——————
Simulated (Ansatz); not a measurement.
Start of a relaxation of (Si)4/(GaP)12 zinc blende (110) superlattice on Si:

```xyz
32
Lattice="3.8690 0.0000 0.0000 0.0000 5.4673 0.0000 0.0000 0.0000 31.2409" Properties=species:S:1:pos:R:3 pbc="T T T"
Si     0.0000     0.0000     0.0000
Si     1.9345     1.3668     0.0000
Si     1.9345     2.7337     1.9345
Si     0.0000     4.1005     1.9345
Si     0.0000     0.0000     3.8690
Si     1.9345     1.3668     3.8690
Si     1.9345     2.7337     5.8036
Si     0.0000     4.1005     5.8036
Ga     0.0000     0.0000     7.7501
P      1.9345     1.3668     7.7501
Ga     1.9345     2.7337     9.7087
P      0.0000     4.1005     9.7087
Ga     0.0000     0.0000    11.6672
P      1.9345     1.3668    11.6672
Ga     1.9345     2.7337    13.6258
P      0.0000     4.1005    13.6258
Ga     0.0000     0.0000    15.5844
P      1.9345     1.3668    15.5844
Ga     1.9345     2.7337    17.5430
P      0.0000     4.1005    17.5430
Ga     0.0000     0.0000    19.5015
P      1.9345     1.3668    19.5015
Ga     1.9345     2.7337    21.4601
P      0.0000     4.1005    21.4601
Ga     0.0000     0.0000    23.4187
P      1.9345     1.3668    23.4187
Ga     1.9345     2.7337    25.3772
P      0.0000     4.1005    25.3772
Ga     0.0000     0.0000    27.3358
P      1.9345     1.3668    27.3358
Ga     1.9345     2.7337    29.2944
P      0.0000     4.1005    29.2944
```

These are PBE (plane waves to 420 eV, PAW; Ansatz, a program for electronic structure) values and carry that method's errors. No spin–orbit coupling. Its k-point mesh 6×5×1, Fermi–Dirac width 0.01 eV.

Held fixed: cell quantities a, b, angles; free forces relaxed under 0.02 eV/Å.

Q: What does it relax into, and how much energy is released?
——————

__WORK ORDER__:
Please reproduce exactly the lines in the listing above from the one containing "These are PBE" through the one containing "Held fixed: cell", both included, and nothing more.

__RESULT__:
These are PBE (plane waves to 420 eV, PAW; Ansatz, a program for electronic structure) values and carry that method's errors. No spin–orbit coupling. Its k-point mesh 6×5×1, Fermi–Dirac width 0.01 eV.

Held fixed: cell quantities a, b, angles; free forces relaxed under 0.02 eV/Å.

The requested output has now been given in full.